§ **TASK ITEM**
Each entry in the listing below should be returned precisely as it is.

§ **LISTED ENTRIES**
* * * *
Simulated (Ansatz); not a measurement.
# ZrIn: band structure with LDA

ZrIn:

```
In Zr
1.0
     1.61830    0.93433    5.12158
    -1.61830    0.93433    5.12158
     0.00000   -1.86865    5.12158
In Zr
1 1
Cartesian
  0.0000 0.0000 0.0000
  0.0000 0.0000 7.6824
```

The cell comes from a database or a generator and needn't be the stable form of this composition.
* * * *

§ **WORKED SOLUTION**
Simulated (Ansatz); not a measurement.
# ZrIn: band structure with LDA

ZrIn:

```
In Zr
1.0
     1.61830    0.93433    5.12158
    -1.61830    0.93433    5.12158
     0.00000   -1.86865    5.12158
In Zr
1 1
Cartesian
  0.0000 0.0000 0.0000
  0.0000 0.0000 7.6824
```

The cell comes from a database or a generator and needn't be the stable form of this composition.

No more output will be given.